> Required action: Repeat all the records, precisely as given.

> Data extract:
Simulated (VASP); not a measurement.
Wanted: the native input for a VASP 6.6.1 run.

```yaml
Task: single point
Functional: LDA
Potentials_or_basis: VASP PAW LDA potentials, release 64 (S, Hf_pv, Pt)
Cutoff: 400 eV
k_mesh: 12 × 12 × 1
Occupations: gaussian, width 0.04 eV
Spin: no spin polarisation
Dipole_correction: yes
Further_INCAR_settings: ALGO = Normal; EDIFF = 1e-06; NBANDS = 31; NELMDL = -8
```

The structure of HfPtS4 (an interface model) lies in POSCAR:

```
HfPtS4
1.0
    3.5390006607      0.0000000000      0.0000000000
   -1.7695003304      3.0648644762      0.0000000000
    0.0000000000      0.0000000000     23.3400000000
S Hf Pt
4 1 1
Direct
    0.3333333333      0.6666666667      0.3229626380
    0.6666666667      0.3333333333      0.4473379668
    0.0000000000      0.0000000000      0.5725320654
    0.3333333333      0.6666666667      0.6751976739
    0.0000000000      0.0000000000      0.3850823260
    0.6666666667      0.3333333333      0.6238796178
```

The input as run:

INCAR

> Reply:
Simulated (VASP); not a measurement.
Wanted: the native input for a VASP 6.6.1 run.

```yaml
Task: single point
Functional: LDA
Potentials_or_basis: VASP PAW LDA potentials, release 64 (S, Hf_pv, Pt)
Cutoff: 400 eV
k_mesh: 12 × 12 × 1
Occupations: gaussian, width 0.04 eV
Spin: no spin polarisation
Dipole_correction: yes
Further_INCAR_settings: ALGO = Normal; EDIFF = 1e-06; NBANDS = 31; NELMDL = -8
```

The structure of HfPtS4 (an interface model) lies in POSCAR:

```
HfPtS4
1.0
    3.5390006607      0.0000000000      0.0000000000
   -1.7695003304      3.0648644762      0.0000000000
    0.0000000000      0.0000000000     23.3400000000
S Hf Pt
4 1 1
Direct
    0.3333333333      0.6666666667      0.3229626380
    0.6666666667      0.3333333333      0.4473379668
    0.0000000000      0.0000000000      0.5725320654
    0.3333333333      0.6666666667      0.6751976739
    0.0000000000      0.0000000000      0.3850823260
    0.6666666667      0.3333333333      0.6238796178
```

The input as run:

INCAR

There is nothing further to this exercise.